▸ **Action item**: Quote the entries that follow exactly, leaving none out.

____ Record set
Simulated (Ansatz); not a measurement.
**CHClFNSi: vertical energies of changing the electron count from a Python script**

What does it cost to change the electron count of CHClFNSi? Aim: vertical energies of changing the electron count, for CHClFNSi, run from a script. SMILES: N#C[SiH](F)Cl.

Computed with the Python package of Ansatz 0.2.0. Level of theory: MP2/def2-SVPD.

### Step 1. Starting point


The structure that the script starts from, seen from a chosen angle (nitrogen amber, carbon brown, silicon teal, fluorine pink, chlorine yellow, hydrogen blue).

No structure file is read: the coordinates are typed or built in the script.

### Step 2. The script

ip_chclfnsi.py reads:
________

▸ **Answer area**:
Simulated (Ansatz); not a measurement.
**CHClFNSi: vertical energies of changing the electron count from a Python script**

What does it cost to change the electron count of CHClFNSi? Aim: vertical energies of changing the electron count, for CHClFNSi, run from a script. SMILES: N#C[SiH](F)Cl.

Computed with the Python package of Ansatz 0.2.0. Level of theory: MP2/def2-SVPD.

### Step 1. Starting point


The structure that the script starts from, seen from a chosen angle (nitrogen amber, carbon brown, silicon teal, fluorine pink, chlorine yellow, hydrogen blue).

No structure file is read: the coordinates are typed or built in the script.

### Step 2. The script

ip_chclfnsi.py reads:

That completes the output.